● ● ● ● ●

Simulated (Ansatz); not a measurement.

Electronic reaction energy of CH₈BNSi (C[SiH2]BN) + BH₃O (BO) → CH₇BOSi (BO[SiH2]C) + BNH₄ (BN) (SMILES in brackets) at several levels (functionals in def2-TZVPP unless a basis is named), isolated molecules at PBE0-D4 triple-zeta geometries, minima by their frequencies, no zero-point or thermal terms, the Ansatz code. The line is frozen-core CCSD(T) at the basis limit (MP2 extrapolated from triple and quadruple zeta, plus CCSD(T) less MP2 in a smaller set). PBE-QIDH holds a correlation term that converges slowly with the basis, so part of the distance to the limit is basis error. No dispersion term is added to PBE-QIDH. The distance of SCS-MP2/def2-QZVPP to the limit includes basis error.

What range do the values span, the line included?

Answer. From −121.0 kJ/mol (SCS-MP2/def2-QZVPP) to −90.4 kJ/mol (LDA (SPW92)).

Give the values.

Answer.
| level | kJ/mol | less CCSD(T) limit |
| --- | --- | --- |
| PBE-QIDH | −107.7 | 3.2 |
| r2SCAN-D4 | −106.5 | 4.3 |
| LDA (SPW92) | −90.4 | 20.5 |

● ● ● ● ●

=== Work order ===
Write out the whole listing verbatim.

=== Problem solution ===
Simulated (Ansatz); not a measurement.

Electronic reaction energy of CH₈BNSi (C[SiH2]BN) + BH₃O (BO) → CH₇BOSi (BO[SiH2]C) + BNH₄ (BN) (SMILES in brackets) at several levels (functionals in def2-TZVPP unless a basis is named), isolated molecules at PBE0-D4 triple-zeta geometries, minima by their frequencies, no zero-point or thermal terms, the Ansatz code. The line is frozen-core CCSD(T) at the basis limit (MP2 extrapolated from triple and quadruple zeta, plus CCSD(T) less MP2 in a smaller set). PBE-QIDH holds a correlation term that converges slowly with the basis, so part of the distance to the limit is basis error. No dispersion term is added to PBE-QIDH. The distance of SCS-MP2/def2-QZVPP to the limit includes basis error.

What range do the values span, the line included?

Answer. From −121.0 kJ/mol (SCS-MP2/def2-QZVPP) to −90.4 kJ/mol (LDA (SPW92)).

Give the values.

Answer.
| level | kJ/mol | less CCSD(T) limit |
| --- | --- | --- |
| PBE-QIDH | −107.7 | 3.2 |
| r2SCAN-D4 | −106.5 | 4.3 |
| LDA (SPW92) | −90.4 | 20.5 |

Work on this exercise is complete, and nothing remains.